## EXTRACTED MATERIAL:
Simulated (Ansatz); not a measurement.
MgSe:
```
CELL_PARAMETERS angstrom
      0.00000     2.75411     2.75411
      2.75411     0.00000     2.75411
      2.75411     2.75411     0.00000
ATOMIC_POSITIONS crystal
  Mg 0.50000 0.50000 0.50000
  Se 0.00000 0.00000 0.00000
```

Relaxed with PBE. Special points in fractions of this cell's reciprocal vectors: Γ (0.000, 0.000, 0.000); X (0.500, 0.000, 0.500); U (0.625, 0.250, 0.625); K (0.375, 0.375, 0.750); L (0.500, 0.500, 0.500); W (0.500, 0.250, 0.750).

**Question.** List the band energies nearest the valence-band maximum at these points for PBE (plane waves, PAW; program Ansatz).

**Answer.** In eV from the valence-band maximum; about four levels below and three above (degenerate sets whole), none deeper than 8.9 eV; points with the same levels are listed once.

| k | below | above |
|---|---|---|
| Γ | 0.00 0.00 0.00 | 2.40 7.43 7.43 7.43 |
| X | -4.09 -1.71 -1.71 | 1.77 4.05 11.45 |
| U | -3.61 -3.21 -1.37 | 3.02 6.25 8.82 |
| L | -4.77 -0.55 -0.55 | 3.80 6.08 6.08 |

## WORK REQUEST:
Repeat the entries shown above, every one, word for word.

## PROBLEM SOLUTION:
Simulated (Ansatz); not a measurement.
MgSe:
```
CELL_PARAMETERS angstrom
      0.00000     2.75411     2.75411
      2.75411     0.00000     2.75411
      2.75411     2.75411     0.00000
ATOMIC_POSITIONS crystal
  Mg 0.50000 0.50000 0.50000
  Se 0.00000 0.00000 0.00000
```

Relaxed with PBE. Special points in fractions of this cell's reciprocal vectors: Γ (0.000, 0.000, 0.000); X (0.500, 0.000, 0.500); U (0.625, 0.250, 0.625); K (0.375, 0.375, 0.750); L (0.500, 0.500, 0.500); W (0.500, 0.250, 0.750).

**Question.** List the band energies nearest the valence-band maximum at these points for PBE (plane waves, PAW; program Ansatz).

**Answer.** In eV from the valence-band maximum; about four levels below and three above (degenerate sets whole), none deeper than 8.9 eV; points with the same levels are listed once.

| k | below | above |
|---|---|---|
| Γ | 0.00 0.00 0.00 | 2.40 7.43 7.43 7.43 |
| X | -4.09 -1.71 -1.71 | 1.77 4.05 11.45 |
| U | -3.61 -3.21 -1.37 | 3.02 6.25 8.82 |
| L | -4.77 -0.55 -0.55 | 3.80 6.08 6.08 |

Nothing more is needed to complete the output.